Recorded information:
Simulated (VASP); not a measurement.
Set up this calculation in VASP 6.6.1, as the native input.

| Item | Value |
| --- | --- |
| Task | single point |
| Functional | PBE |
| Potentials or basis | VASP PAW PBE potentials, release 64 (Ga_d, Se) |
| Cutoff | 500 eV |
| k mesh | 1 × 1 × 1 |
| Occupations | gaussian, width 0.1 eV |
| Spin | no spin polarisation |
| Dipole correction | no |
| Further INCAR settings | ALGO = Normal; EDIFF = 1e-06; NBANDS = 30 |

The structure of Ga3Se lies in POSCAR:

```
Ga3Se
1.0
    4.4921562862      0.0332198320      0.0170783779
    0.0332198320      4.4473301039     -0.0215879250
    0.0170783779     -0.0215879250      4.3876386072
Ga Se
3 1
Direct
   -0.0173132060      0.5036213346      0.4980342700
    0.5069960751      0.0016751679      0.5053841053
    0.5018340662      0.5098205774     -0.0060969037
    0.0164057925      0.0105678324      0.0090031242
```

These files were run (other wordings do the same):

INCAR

Work task: Exactly repeat the lines running from the top of the listing to the line bearing "These files were", both of those lines included, and only them.

Task output:
Simulated (VASP); not a measurement.
Set up this calculation in VASP 6.6.1, as the native input.

| Item | Value |
| --- | --- |
| Task | single point |
| Functional | PBE |
| Potentials or basis | VASP PAW PBE potentials, release 64 (Ga_d, Se) |
| Cutoff | 500 eV |
| k mesh | 1 × 1 × 1 |
| Occupations | gaussian, width 0.1 eV |
| Spin | no spin polarisation |
| Dipole correction | no |
| Further INCAR settings | ALGO = Normal; EDIFF = 1e-06; NBANDS = 30 |

The structure of Ga3Se lies in POSCAR:

```
Ga3Se
1.0
    4.4921562862      0.0332198320      0.0170783779
    0.0332198320      4.4473301039     -0.0215879250
    0.0170783779     -0.0215879250      4.3876386072
Ga Se
3 1
Direct
   -0.0173132060      0.5036213346      0.4980342700
    0.5069960751      0.0016751679      0.5053841053
    0.5018340662      0.5098205774     -0.0060969037
    0.0164057925      0.0105678324      0.0090031242
```

These files were run (other wordings do the same):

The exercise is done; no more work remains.